═════ Study material
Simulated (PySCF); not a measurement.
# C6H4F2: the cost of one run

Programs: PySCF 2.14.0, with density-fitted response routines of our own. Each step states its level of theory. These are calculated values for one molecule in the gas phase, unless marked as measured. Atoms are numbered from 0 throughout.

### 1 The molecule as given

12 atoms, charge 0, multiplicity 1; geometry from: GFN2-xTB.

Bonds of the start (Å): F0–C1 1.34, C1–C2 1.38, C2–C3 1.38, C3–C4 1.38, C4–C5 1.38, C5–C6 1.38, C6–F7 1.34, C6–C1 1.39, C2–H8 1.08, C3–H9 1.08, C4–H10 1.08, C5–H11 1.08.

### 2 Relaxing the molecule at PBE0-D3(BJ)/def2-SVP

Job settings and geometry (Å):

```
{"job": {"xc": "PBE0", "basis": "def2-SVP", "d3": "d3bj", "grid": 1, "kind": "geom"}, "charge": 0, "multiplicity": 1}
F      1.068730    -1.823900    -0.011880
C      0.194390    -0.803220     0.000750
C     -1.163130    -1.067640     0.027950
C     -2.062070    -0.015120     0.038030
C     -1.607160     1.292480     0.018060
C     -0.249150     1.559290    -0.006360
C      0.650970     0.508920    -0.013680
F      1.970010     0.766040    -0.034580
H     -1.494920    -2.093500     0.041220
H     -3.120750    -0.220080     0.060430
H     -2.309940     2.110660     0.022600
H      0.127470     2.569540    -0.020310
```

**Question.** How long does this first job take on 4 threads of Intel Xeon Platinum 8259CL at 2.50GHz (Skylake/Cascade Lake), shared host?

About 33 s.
══════════

*Work task*. From the first line of the records through the line with "Lake), shared host?", retype everything word for word, including both ends.

*Answer space*.
Simulated (PySCF); not a measurement.
# C6H4F2: the cost of one run

Programs: PySCF 2.14.0, with density-fitted response routines of our own. Each step states its level of theory. These are calculated values for one molecule in the gas phase, unless marked as measured. Atoms are numbered from 0 throughout.

### 1 The molecule as given

12 atoms, charge 0, multiplicity 1; geometry from: GFN2-xTB.

Bonds of the start (Å): F0–C1 1.34, C1–C2 1.38, C2–C3 1.38, C3–C4 1.38, C4–C5 1.38, C5–C6 1.38, C6–F7 1.34, C6–C1 1.39, C2–H8 1.08, C3–H9 1.08, C4–H10 1.08, C5–H11 1.08.

### 2 Relaxing the molecule at PBE0-D3(BJ)/def2-SVP

Job settings and geometry (Å):

```
{"job": {"xc": "PBE0", "basis": "def2-SVP", "d3": "d3bj", "grid": 1, "kind": "geom"}, "charge": 0, "multiplicity": 1}
F      1.068730    -1.823900    -0.011880
C      0.194390    -0.803220     0.000750
C     -1.163130    -1.067640     0.027950
C     -2.062070    -0.015120     0.038030
C     -1.607160     1.292480     0.018060
C     -0.249150     1.559290    -0.006360
C      0.650970     0.508920    -0.013680
F      1.970010     0.766040    -0.034580
H     -1.494920    -2.093500     0.041220
H     -3.120750    -0.220080     0.060430
H     -2.309940     2.110660     0.022600
H      0.127470     2.569540    -0.020310
```

**Question.** How long does this first job take on 4 threads of Intel Xeon Platinum 8259CL at 2.50GHz (Skylake/Cascade Lake), shared host?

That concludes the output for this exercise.